Only the lines below from the one containing "shifts on frames**" to the one containing "Aim: move C5H7O−" should be repeated, both included and unchanged.

· · ·

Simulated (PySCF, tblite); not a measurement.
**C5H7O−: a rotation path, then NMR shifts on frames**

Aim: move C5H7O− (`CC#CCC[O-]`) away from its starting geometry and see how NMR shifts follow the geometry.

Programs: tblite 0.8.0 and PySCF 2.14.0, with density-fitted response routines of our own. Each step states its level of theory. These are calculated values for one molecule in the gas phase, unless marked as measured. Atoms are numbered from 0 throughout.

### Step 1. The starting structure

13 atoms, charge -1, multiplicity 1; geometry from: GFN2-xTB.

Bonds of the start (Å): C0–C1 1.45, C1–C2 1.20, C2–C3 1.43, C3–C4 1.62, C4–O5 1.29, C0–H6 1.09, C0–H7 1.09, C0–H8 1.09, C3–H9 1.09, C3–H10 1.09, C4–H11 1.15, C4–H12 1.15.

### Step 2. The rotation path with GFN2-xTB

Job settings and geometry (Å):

· · ·

Answer box –
**C5H7O−: a rotation path, then NMR shifts on frames**

Aim: move C5H7O− (`CC#CCC[O-]`) away from its starting geometry and see how NMR shifts follow the geometry.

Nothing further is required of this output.